• [WORK ORDER] Print out every line of the listing below without alteration.

== Segment start ==

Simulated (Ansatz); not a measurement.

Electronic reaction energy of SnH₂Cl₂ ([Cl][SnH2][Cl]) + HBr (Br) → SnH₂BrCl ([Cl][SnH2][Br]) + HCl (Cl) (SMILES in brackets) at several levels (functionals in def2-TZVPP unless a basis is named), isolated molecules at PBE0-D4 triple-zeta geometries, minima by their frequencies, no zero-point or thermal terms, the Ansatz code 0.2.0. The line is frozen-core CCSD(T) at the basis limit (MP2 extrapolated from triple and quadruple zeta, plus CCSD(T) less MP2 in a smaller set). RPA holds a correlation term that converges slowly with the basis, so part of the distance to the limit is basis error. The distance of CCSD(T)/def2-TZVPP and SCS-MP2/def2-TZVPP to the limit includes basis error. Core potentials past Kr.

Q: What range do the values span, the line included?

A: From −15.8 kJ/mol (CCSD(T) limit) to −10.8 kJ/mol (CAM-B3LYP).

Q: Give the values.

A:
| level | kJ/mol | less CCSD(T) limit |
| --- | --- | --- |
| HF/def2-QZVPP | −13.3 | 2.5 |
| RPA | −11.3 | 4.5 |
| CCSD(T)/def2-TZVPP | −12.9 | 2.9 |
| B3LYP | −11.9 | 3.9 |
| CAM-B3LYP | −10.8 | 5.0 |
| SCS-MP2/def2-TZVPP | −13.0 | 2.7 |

== Segment end ==

• [RESPONSE BOX]
Simulated (Ansatz); not a measurement.

Electronic reaction energy of SnH₂Cl₂ ([Cl][SnH2][Cl]) + HBr (Br) → SnH₂BrCl ([Cl][SnH2][Br]) + HCl (Cl) (SMILES in brackets) at several levels (functionals in def2-TZVPP unless a basis is named), isolated molecules at PBE0-D4 triple-zeta geometries, minima by their frequencies, no zero-point or thermal terms, the Ansatz code 0.2.0. The line is frozen-core CCSD(T) at the basis limit (MP2 extrapolated from triple and quadruple zeta, plus CCSD(T) less MP2 in a smaller set). RPA holds a correlation term that converges slowly with the basis, so part of the distance to the limit is basis error. The distance of CCSD(T)/def2-TZVPP and SCS-MP2/def2-TZVPP to the limit includes basis error. Core potentials past Kr.

Q: What range do the values span, the line included?

A: From −15.8 kJ/mol (CCSD(T) limit) to −10.8 kJ/mol (CAM-B3LYP).

Q: Give the values.

A:
| level | kJ/mol | less CCSD(T) limit |
| --- | --- | --- |
| HF/def2-QZVPP | −13.3 | 2.5 |
| RPA | −11.3 | 4.5 |
| CCSD(T)/def2-TZVPP | −12.9 | 2.9 |
| B3LYP | −11.9 | 3.9 |
| CAM-B3LYP | −10.8 | 5.0 |
| SCS-MP2/def2-TZVPP | −13.0 | 2.7 |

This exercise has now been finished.